* [Task item]:
Write out all of the entries below word for word.

Dataset excerpts Start Marker

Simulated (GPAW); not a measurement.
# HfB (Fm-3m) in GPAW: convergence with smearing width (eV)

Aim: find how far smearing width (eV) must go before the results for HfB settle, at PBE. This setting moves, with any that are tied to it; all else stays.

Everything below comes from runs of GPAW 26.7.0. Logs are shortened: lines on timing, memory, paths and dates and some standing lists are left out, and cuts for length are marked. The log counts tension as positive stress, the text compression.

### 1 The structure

Dataset excerpts End Marker

* [Exercise result]:
Simulated (GPAW); not a measurement.
# HfB (Fm-3m) in GPAW: convergence with smearing width (eV)

Aim: find how far smearing width (eV) must go before the results for HfB settle, at PBE. This setting moves, with any that are tied to it; all else stays.

Everything below comes from runs of GPAW 26.7.0. Logs are shortened: lines on timing, memory, paths and dates and some standing lists are left out, and cuts for length are marked. The log counts tension as positive stress, the text compression.

### 1 The structure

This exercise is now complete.